Content starts

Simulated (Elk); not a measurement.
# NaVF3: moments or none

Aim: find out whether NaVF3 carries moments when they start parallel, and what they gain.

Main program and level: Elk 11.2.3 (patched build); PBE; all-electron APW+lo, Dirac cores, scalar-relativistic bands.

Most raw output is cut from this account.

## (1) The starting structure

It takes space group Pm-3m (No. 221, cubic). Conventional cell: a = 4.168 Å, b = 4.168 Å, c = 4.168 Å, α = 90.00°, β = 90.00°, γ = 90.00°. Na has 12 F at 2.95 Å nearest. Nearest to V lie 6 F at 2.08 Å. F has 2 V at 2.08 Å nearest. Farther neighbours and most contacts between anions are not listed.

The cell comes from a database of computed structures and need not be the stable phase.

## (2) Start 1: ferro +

Content ends

Write out the records again, exactly as given.

EXERCISE ANSWER:
Simulated (Elk); not a measurement.
# NaVF3: moments or none

Aim: find out whether NaVF3 carries moments when they start parallel, and what they gain.

Main program and level: Elk 11.2.3 (patched build); PBE; all-electron APW+lo, Dirac cores, scalar-relativistic bands.

Most raw output is cut from this account.

## (1) The starting structure

It takes space group Pm-3m (No. 221, cubic). Conventional cell: a = 4.168 Å, b = 4.168 Å, c = 4.168 Å, α = 90.00°, β = 90.00°, γ = 90.00°. Na has 12 F at 2.95 Å nearest. Nearest to V lie 6 F at 2.08 Å. F has 2 V at 2.08 Å nearest. Farther neighbours and most contacts between anions are not listed.

The cell comes from a database of computed structures and need not be the stable phase.

## (2) Start 1: ferro +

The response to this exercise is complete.